#### REQUIREMENT:
Exact copies of all the entries below are expected in the answer.

#### SUPPLIED DATA:
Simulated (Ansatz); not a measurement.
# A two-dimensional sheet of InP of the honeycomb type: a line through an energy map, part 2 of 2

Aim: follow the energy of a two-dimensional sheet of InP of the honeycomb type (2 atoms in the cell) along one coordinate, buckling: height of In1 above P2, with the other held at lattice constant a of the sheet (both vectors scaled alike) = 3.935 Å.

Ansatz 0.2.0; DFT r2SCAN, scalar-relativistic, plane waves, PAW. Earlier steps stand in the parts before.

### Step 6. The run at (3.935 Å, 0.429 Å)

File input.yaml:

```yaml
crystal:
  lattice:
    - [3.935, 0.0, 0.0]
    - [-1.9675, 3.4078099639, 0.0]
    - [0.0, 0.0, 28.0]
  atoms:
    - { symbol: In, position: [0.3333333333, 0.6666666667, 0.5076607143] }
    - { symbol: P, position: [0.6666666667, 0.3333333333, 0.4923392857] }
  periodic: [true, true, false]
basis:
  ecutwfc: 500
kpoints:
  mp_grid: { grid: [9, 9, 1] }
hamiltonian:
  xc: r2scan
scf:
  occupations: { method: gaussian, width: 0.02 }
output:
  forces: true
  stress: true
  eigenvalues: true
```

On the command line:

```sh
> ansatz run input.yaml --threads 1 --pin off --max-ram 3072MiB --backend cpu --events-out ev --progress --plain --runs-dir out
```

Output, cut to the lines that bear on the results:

#### RESPONSE AREA:
Simulated (Ansatz); not a measurement.
# A two-dimensional sheet of InP of the honeycomb type: a line through an energy map, part 2 of 2

Aim: follow the energy of a two-dimensional sheet of InP of the honeycomb type (2 atoms in the cell) along one coordinate, buckling: height of In1 above P2, with the other held at lattice constant a of the sheet (both vectors scaled alike) = 3.935 Å.

Ansatz 0.2.0; DFT r2SCAN, scalar-relativistic, plane waves, PAW. Earlier steps stand in the parts before.

### Step 6. The run at (3.935 Å, 0.429 Å)

File input.yaml:

```yaml
crystal:
  lattice:
    - [3.935, 0.0, 0.0]
    - [-1.9675, 3.4078099639, 0.0]
    - [0.0, 0.0, 28.0]
  atoms:
    - { symbol: In, position: [0.3333333333, 0.6666666667, 0.5076607143] }
    - { symbol: P, position: [0.6666666667, 0.3333333333, 0.4923392857] }
  periodic: [true, true, false]
basis:
  ecutwfc: 500
kpoints:
  mp_grid: { grid: [9, 9, 1] }
hamiltonian:
  xc: r2scan
scf:
  occupations: { method: gaussian, width: 0.02 }
output:
  forces: true
  stress: true
  eigenvalues: true
```

On the command line:

```sh
> ansatz run input.yaml --threads 1 --pin off --max-ram 3072MiB --backend cpu --events-out ev --progress --plain --runs-dir out
```

Output, cut to the lines that bear on the results:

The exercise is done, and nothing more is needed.